* Exercise
Reproduce the listing verbatim through the line with "Ansatz 0.2.0 |".

* Record excerpts
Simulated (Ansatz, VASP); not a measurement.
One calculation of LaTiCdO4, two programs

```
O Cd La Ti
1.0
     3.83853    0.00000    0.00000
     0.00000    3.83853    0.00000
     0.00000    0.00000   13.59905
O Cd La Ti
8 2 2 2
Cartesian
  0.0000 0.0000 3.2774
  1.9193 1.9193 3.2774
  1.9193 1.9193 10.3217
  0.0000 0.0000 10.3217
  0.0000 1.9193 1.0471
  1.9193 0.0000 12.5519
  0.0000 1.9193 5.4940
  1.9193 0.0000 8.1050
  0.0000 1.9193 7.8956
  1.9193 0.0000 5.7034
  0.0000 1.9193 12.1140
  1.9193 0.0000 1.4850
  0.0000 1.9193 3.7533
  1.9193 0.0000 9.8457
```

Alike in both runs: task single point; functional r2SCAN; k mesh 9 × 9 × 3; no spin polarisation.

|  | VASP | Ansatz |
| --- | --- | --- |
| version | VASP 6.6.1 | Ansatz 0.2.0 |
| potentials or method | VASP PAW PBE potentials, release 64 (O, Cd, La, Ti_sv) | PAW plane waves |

* Your solution
Simulated (Ansatz, VASP); not a measurement.
One calculation of LaTiCdO4, two programs

```
O Cd La Ti
1.0
     3.83853    0.00000    0.00000
     0.00000    3.83853    0.00000
     0.00000    0.00000   13.59905
O Cd La Ti
8 2 2 2
Cartesian
  0.0000 0.0000 3.2774
  1.9193 1.9193 3.2774
  1.9193 1.9193 10.3217
  0.0000 0.0000 10.3217
  0.0000 1.9193 1.0471
  1.9193 0.0000 12.5519
  0.0000 1.9193 5.4940
  1.9193 0.0000 8.1050
  0.0000 1.9193 7.8956
  1.9193 0.0000 5.7034
  0.0000 1.9193 12.1140
  1.9193 0.0000 1.4850
  0.0000 1.9193 3.7533
  1.9193 0.0000 9.8457
```

Alike in both runs: task single point; functional r2SCAN; k mesh 9 × 9 × 3; no spin polarisation.

|  | VASP | Ansatz |
| --- | --- | --- |
| version | VASP 6.6.1 | Ansatz 0.2.0 |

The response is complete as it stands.